[Entries provided]

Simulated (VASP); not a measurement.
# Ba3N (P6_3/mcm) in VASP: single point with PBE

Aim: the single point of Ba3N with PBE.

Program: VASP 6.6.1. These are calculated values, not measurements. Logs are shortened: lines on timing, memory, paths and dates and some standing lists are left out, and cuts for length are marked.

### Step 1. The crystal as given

[/Entries provided]

§ **Activity**
Would you please transcribe the records above in full and exactly?

§ **Your solution**
Simulated (VASP); not a measurement.
# Ba3N (P6_3/mcm) in VASP: single point with PBE

Aim: the single point of Ba3N with PBE.

Program: VASP 6.6.1. These are calculated values, not measurements. Logs are shortened: lines on timing, memory, paths and dates and some standing lists are left out, and cuts for length are marked.

### Step 1. The crystal as given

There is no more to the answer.